Dataset —
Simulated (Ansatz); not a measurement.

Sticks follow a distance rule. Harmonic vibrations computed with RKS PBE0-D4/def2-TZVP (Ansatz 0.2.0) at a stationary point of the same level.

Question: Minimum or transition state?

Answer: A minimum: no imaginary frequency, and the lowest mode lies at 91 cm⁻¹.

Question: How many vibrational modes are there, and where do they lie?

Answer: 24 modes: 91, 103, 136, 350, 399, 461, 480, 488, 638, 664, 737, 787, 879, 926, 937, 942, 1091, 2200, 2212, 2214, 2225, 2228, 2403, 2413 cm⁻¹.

Work item —
The whole of the data is to be copied out word for word.

Answer box —
Simulated (Ansatz); not a measurement.

Sticks follow a distance rule. Harmonic vibrations computed with RKS PBE0-D4/def2-TZVP (Ansatz 0.2.0) at a stationary point of the same level.

Question: Minimum or transition state?

Answer: A minimum: no imaginary frequency, and the lowest mode lies at 91 cm⁻¹.

Question: How many vibrational modes are there, and where do they lie?

Answer: 24 modes: 91, 103, 136, 350, 399, 461, 480, 488, 638, 664, 737, 787, 879, 926, 937, 942, 1091, 2200, 2212, 2214, 2225, 2228, 2403, 2413 cm⁻¹.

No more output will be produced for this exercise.